• Assignment:
From the records below, extract only the lines running from the line with "tblite 0.8.0 and" to the line with "With the program's", both lines included, reproducing them exactly.

• Study material:
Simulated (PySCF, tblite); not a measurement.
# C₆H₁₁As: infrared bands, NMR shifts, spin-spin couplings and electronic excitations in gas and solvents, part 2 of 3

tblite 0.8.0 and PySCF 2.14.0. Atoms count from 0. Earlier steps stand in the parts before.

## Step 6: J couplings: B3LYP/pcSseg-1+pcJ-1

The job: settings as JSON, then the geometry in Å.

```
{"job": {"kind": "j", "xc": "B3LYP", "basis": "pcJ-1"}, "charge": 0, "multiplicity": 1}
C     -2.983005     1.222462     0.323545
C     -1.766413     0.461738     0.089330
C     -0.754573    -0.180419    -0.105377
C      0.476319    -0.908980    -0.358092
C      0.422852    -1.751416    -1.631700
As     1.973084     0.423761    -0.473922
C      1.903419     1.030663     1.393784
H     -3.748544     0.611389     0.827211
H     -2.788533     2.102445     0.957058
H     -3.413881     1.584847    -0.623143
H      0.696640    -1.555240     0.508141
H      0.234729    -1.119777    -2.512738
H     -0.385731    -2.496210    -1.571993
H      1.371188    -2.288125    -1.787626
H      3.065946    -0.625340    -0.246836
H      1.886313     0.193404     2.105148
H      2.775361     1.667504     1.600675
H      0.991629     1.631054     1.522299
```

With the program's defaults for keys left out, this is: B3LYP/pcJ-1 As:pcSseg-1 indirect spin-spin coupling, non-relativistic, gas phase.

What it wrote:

• Task solution:
tblite 0.8.0 and PySCF 2.14.0. Atoms count from 0. Earlier steps stand in the parts before.

## Step 6: J couplings: B3LYP/pcSseg-1+pcJ-1

The job: settings as JSON, then the geometry in Å.

```
{"job": {"kind": "j", "xc": "B3LYP", "basis": "pcJ-1"}, "charge": 0, "multiplicity": 1}
C     -2.983005     1.222462     0.323545
C     -1.766413     0.461738     0.089330
C     -0.754573    -0.180419    -0.105377
C      0.476319    -0.908980    -0.358092
C      0.422852    -1.751416    -1.631700
As     1.973084     0.423761    -0.473922
C      1.903419     1.030663     1.393784
H     -3.748544     0.611389     0.827211
H     -2.788533     2.102445     0.957058
H     -3.413881     1.584847    -0.623143
H      0.696640    -1.555240     0.508141
H      0.234729    -1.119777    -2.512738
H     -0.385731    -2.496210    -1.571993
H      1.371188    -2.288125    -1.787626
H      3.065946    -0.625340    -0.246836
H      1.886313     0.193404     2.105148
H      2.775361     1.667504     1.600675
H      0.991629     1.631054     1.522299
```

With the program's defaults for keys left out, this is: B3LYP/pcJ-1 As:pcSseg-1 indirect spin-spin coupling, non-relativistic, gas phase.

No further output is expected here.